=== Begin Enclosure ===

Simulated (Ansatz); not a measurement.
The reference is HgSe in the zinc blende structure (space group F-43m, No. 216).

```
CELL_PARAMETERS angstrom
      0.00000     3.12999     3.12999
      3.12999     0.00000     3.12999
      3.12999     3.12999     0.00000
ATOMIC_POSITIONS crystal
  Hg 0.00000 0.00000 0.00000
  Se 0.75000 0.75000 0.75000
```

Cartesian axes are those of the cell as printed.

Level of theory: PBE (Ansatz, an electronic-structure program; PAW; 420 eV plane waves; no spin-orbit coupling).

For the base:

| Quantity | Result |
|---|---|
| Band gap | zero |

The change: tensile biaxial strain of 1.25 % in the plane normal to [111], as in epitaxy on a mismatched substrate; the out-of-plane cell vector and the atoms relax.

=== End Enclosure ===

Every line above must be reproduced exactly as it stands.

## Exercise answer
Simulated (Ansatz); not a measurement.
The reference is HgSe in the zinc blende structure (space group F-43m, No. 216).

```
CELL_PARAMETERS angstrom
      0.00000     3.12999     3.12999
      3.12999     0.00000     3.12999
      3.12999     3.12999     0.00000
ATOMIC_POSITIONS crystal
  Hg 0.00000 0.00000 0.00000
  Se 0.75000 0.75000 0.75000
```

Cartesian axes are those of the cell as printed.

Level of theory: PBE (Ansatz, an electronic-structure program; PAW; 420 eV plane waves; no spin-orbit coupling).

For the base:

| Quantity | Result |
|---|---|
| Band gap | zero |

The change: tensile biaxial strain of 1.25 % in the plane normal to [111], as in epitaxy on a mismatched substrate; the out-of-plane cell vector and the atoms relax.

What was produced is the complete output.